Work instruction: Nothing but the data, repeated exactly, belongs in the answer.

[Supplied information — start]
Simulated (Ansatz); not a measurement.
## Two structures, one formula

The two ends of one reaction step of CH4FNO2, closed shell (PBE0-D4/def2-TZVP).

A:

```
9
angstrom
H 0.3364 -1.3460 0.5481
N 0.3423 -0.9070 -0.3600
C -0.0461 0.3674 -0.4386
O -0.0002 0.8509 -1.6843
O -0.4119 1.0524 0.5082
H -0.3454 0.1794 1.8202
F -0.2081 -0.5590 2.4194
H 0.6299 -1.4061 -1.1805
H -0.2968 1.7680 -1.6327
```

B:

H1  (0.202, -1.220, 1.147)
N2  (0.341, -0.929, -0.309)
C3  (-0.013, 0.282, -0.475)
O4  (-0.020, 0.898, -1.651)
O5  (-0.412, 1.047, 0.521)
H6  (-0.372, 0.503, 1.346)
[Supplied information — finish]

Worked solution:
Simulated (Ansatz); not a measurement.
## Two structures, one formula

The two ends of one reaction step of CH4FNO2, closed shell (PBE0-D4/def2-TZVP).

A:

```
9
angstrom
H 0.3364 -1.3460 0.5481
N 0.3423 -0.9070 -0.3600
C -0.0461 0.3674 -0.4386
O -0.0002 0.8509 -1.6843
O -0.4119 1.0524 0.5082
H -0.3454 0.1794 1.8202
F -0.2081 -0.5590 2.4194
H 0.6299 -1.4061 -1.1805
H -0.2968 1.7680 -1.6327
```

B:

H1  (0.202, -1.220, 1.147)
N2  (0.341, -0.929, -0.309)
C3  (-0.013, 0.282, -0.475)
O4  (-0.020, 0.898, -1.651)
O5  (-0.412, 1.047, 0.521)
H6  (-0.372, 0.503, 1.346)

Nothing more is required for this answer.